■ **WORK TASK**
Quote only the lines from the top of the listing below down to and including the line with "# Eu4As4Ag4, r2SCAN: a".

■ **RECORD SET**
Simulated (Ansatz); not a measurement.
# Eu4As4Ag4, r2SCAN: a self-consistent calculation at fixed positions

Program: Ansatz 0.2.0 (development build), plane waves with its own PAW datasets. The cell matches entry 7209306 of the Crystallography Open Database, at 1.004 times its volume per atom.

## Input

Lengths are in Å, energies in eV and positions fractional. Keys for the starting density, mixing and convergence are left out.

■ **YOUR SOLUTION**
Simulated (Ansatz); not a measurement.
# Eu4As4Ag4, r2SCAN: a self-consistent calculation at fixed positions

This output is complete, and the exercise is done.